WORK TASK
Every entry below should be printed again exactly as it reads.

EXCERPTED RECORDS
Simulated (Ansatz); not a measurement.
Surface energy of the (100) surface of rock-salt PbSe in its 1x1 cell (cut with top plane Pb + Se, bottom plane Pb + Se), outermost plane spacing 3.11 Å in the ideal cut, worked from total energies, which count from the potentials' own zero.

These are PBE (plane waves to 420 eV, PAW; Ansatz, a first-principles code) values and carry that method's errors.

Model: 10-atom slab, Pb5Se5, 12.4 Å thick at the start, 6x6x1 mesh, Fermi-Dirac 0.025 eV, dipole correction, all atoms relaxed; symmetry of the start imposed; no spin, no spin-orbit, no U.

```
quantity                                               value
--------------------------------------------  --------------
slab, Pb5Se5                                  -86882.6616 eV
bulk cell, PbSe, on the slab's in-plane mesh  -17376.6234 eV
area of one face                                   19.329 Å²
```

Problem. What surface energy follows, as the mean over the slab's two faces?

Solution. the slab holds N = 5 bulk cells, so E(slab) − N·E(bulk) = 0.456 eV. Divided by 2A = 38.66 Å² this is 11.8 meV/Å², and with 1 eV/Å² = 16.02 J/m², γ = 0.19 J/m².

ANSWER SECTION
Simulated (Ansatz); not a measurement.
Surface energy of the (100) surface of rock-salt PbSe in its 1x1 cell (cut with top plane Pb + Se, bottom plane Pb + Se), outermost plane spacing 3.11 Å in the ideal cut, worked from total energies, which count from the potentials' own zero.

These are PBE (plane waves to 420 eV, PAW; Ansatz, a first-principles code) values and carry that method's errors.

Model: 10-atom slab, Pb5Se5, 12.4 Å thick at the start, 6x6x1 mesh, Fermi-Dirac 0.025 eV, dipole correction, all atoms relaxed; symmetry of the start imposed; no spin, no spin-orbit, no U.

```
quantity                                               value
--------------------------------------------  --------------
slab, Pb5Se5                                  -86882.6616 eV
bulk cell, PbSe, on the slab's in-plane mesh  -17376.6234 eV
area of one face                                   19.329 Å²
```

Problem. What surface energy follows, as the mean over the slab's two faces?

Solution. the slab holds N = 5 bulk cells, so E(slab) − N·E(bulk) = 0.456 eV. Divided by 2A = 38.66 Å² this is 11.8 meV/Å², and with 1 eV/Å² = 16.02 J/m², γ = 0.19 J/m².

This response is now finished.